Content starts
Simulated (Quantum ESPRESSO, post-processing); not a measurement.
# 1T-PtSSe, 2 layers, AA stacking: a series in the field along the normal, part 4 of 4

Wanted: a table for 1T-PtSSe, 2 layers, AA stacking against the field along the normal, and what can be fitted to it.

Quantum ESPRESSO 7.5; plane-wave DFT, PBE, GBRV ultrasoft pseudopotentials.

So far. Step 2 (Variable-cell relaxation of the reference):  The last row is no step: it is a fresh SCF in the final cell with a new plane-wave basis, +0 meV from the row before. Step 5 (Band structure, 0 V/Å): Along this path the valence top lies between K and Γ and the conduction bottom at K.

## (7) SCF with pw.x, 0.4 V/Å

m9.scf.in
Content ends

▶ Work item: One inclusive range is required: first line of the data through the line containing "## (7) SCF with pw.x, 0.4 V/Å". Set it down exactly and output nothing else.

▶ Response box:
Simulated (Quantum ESPRESSO, post-processing); not a measurement.
# 1T-PtSSe, 2 layers, AA stacking: a series in the field along the normal, part 4 of 4

Wanted: a table for 1T-PtSSe, 2 layers, AA stacking against the field along the normal, and what can be fitted to it.

Quantum ESPRESSO 7.5; plane-wave DFT, PBE, GBRV ultrasoft pseudopotentials.

So far. Step 2 (Variable-cell relaxation of the reference):  The last row is no step: it is a fresh SCF in the final cell with a new plane-wave basis, +0 meV from the row before. Step 5 (Band structure, 0 V/Å): Along this path the valence top lies between K and Γ and the conduction bottom at K.

## (7) SCF with pw.x, 0.4 V/Å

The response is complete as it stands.